# Work item
Without omitting anything, write out the listing below precisely.

# Data provided
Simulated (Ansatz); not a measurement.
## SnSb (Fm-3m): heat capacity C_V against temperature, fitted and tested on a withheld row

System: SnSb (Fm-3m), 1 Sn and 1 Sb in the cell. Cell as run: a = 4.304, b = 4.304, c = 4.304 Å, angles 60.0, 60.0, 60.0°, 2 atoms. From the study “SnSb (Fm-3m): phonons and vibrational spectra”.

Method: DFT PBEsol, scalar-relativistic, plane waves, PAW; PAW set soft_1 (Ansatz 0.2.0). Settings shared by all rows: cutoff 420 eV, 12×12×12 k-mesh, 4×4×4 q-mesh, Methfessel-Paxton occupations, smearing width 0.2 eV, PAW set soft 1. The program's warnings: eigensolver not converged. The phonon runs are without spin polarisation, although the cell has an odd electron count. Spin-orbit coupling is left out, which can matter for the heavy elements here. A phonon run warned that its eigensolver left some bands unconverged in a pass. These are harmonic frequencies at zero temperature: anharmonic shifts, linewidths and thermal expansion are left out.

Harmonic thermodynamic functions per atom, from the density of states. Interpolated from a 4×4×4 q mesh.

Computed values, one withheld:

# Response area
Simulated (Ansatz); not a measurement.
## SnSb (Fm-3m): heat capacity C_V against temperature, fitted and tested on a withheld row

System: SnSb (Fm-3m), 1 Sn and 1 Sb in the cell. Cell as run: a = 4.304, b = 4.304, c = 4.304 Å, angles 60.0, 60.0, 60.0°, 2 atoms. From the study “SnSb (Fm-3m): phonons and vibrational spectra”.

Method: DFT PBEsol, scalar-relativistic, plane waves, PAW; PAW set soft_1 (Ansatz 0.2.0). Settings shared by all rows: cutoff 420 eV, 12×12×12 k-mesh, 4×4×4 q-mesh, Methfessel-Paxton occupations, smearing width 0.2 eV, PAW set soft 1. The program's warnings: eigensolver not converged. The phonon runs are without spin polarisation, although the cell has an odd electron count. Spin-orbit coupling is left out, which can matter for the heavy elements here. A phonon run warned that its eigensolver left some bands unconverged in a pass. These are harmonic frequencies at zero temperature: anharmonic shifts, linewidths and thermal expansion are left out.

Harmonic thermodynamic functions per atom, from the density of states. Interpolated from a 4×4×4 q mesh.

Computed values, one withheld:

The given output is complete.